═══ DATA SHOWN
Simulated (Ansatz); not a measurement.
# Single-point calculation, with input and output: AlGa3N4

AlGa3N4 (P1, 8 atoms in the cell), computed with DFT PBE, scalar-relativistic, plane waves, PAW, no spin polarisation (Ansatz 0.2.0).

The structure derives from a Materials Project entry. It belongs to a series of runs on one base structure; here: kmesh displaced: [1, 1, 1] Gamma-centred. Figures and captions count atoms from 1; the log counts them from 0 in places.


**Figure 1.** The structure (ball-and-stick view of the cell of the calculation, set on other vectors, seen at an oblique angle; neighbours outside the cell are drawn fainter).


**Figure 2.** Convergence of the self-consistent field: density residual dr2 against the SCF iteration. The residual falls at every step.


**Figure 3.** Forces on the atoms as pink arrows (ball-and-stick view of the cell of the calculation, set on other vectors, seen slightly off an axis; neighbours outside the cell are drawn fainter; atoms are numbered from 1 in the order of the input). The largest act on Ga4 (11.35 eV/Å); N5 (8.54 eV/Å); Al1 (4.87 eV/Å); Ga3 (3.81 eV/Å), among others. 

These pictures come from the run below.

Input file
══════

- [REQUIRED ACTION]: Every entry is to be restated exactly, with no line dropped.

- [EXERCISE SOLUTION]:
Simulated (Ansatz); not a measurement.
# Single-point calculation, with input and output: AlGa3N4

AlGa3N4 (P1, 8 atoms in the cell), computed with DFT PBE, scalar-relativistic, plane waves, PAW, no spin polarisation (Ansatz 0.2.0).

The structure derives from a Materials Project entry. It belongs to a series of runs on one base structure; here: kmesh displaced: [1, 1, 1] Gamma-centred. Figures and captions count atoms from 1; the log counts them from 0 in places.


**Figure 1.** The structure (ball-and-stick view of the cell of the calculation, set on other vectors, seen at an oblique angle; neighbours outside the cell are drawn fainter).


**Figure 2.** Convergence of the self-consistent field: density residual dr2 against the SCF iteration. The residual falls at every step.


**Figure 3.** Forces on the atoms as pink arrows (ball-and-stick view of the cell of the calculation, set on other vectors, seen slightly off an axis; neighbours outside the cell are drawn fainter; atoms are numbered from 1 in the order of the input). The largest act on Ga4 (11.35 eV/Å); N5 (8.54 eV/Å); Al1 (4.87 eV/Å); Ga3 (3.81 eV/Å), among others. 

These pictures come from the run below.

Input file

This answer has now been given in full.